Exactly as they appear, copy the lines from the start of the entries below to the line containing "Fig. 1: The", both ends included.

###

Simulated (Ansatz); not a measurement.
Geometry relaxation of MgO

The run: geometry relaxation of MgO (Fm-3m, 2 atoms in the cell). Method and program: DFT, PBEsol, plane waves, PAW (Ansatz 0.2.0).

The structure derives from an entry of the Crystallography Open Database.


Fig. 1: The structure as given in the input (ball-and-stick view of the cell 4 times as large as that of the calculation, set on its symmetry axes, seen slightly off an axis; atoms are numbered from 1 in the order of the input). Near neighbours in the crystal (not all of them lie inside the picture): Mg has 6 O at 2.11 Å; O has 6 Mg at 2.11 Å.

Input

###

> _Answer area_
Simulated (Ansatz); not a measurement.
Geometry relaxation of MgO

The run: geometry relaxation of MgO (Fm-3m, 2 atoms in the cell). Method and program: DFT, PBEsol, plane waves, PAW (Ansatz 0.2.0).

The structure derives from an entry of the Crystallography Open Database.


Fig. 1: The structure as given in the input (ball-and-stick view of the cell 4 times as large as that of the calculation, set on its symmetry axes, seen slightly off an axis; atoms are numbered from 1 in the order of the input). Near neighbours in the crystal (not all of them lie inside the picture): Mg has 6 O at 2.11 Å; O has 6 Mg at 2.11 Å.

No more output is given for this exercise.